■ DATA RECORDS ■
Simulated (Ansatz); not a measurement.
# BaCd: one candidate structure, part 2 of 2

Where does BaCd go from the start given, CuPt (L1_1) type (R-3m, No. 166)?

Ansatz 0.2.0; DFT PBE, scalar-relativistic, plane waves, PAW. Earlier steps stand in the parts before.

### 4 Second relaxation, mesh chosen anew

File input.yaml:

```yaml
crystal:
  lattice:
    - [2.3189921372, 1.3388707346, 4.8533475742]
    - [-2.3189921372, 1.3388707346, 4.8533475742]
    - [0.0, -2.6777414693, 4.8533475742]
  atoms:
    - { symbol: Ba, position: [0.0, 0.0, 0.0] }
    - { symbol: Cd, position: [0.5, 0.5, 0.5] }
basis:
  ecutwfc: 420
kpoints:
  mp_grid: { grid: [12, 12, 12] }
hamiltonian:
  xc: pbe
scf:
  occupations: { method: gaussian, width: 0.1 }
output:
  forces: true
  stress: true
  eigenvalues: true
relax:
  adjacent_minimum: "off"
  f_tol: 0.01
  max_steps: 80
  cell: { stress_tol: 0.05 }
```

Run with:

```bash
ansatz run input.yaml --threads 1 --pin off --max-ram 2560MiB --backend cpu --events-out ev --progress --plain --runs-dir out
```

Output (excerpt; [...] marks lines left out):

■ ACTION ITEM ■
Please return the lines above exactly, from the first one down to the line with "Ansatz 0.2.0; DFT", and stop after that line.

■ ANSWER AREA ■
Simulated (Ansatz); not a measurement.
# BaCd: one candidate structure, part 2 of 2

Where does BaCd go from the start given, CuPt (L1_1) type (R-3m, No. 166)?

Ansatz 0.2.0; DFT PBE, scalar-relativistic, plane waves, PAW. Earlier steps stand in the parts before.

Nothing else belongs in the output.